PROVIDED INFORMATION
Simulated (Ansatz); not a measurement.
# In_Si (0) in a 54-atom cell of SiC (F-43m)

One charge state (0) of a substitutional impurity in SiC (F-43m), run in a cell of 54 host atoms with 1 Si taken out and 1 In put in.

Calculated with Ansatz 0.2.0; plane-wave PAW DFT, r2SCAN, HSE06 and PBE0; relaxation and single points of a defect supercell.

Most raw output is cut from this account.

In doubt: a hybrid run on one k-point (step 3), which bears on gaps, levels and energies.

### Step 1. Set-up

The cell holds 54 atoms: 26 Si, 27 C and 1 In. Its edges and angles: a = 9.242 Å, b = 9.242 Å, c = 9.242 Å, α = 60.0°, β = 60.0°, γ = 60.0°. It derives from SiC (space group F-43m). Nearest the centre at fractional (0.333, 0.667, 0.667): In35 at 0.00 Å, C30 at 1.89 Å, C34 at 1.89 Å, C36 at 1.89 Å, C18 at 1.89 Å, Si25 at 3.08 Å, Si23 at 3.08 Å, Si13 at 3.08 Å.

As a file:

REQUIRED ACTION
Could you retype exactly the lines from the first one of the records through the line containing "### Step 1. Set-up", both included, and nothing more?

SOLUTION
Simulated (Ansatz); not a measurement.
# In_Si (0) in a 54-atom cell of SiC (F-43m)

One charge state (0) of a substitutional impurity in SiC (F-43m), run in a cell of 54 host atoms with 1 Si taken out and 1 In put in.

Calculated with Ansatz 0.2.0; plane-wave PAW DFT, r2SCAN, HSE06 and PBE0; relaxation and single points of a defect supercell.

Most raw output is cut from this account.

In doubt: a hybrid run on one k-point (step 3), which bears on gaps, levels and energies.

### Step 1. Set-up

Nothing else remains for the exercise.